Brief
Up to and including the line that contains "- method: GIAO", return every line from the start of the data, unchanged.

*** Opening of Records supplied ***
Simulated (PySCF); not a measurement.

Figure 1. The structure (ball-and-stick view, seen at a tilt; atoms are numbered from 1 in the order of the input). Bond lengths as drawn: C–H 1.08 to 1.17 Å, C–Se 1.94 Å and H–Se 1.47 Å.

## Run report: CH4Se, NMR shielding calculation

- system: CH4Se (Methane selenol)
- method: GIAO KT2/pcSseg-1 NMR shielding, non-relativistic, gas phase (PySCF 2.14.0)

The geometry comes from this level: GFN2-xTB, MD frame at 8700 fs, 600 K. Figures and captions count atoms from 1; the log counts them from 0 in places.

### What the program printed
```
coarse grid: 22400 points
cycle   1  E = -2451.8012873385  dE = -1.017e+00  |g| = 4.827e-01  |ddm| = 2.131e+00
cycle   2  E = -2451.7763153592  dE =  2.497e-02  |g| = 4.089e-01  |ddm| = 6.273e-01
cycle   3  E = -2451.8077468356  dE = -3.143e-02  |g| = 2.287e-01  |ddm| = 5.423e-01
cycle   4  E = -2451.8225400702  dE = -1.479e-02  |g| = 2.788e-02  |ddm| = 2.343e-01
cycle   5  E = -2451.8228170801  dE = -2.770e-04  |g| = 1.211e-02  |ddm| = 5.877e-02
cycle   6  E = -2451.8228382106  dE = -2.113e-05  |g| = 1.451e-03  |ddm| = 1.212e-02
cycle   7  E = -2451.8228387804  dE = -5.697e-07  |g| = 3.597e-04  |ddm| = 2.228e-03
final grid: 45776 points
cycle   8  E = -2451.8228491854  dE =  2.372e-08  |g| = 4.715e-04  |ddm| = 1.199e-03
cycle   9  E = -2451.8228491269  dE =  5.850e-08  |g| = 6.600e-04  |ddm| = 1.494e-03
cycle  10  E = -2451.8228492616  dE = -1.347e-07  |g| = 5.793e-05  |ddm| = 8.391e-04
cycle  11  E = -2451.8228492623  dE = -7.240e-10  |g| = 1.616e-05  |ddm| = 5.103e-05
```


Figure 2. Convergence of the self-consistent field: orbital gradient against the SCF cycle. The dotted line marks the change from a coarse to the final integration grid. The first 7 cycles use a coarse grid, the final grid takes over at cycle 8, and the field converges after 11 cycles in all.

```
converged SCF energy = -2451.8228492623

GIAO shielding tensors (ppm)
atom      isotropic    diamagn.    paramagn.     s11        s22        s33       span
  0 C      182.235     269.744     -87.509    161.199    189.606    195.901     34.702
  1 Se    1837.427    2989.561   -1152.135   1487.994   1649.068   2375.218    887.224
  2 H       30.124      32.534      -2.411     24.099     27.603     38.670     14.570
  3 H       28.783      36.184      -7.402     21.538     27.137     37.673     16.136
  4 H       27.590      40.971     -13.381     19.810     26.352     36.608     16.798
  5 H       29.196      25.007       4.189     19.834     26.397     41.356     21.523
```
*** Close of Records supplied ***

Exercise solution
Simulated (PySCF); not a measurement.

Figure 1. The structure (ball-and-stick view, seen at a tilt; atoms are numbered from 1 in the order of the input). Bond lengths as drawn: C–H 1.08 to 1.17 Å, C–Se 1.94 Å and H–Se 1.47 Å.

## Run report: CH4Se, NMR shielding calculation

- system: CH4Se (Methane selenol)
- method: GIAO KT2/pcSseg-1 NMR shielding, non-relativistic, gas phase (PySCF 2.14.0)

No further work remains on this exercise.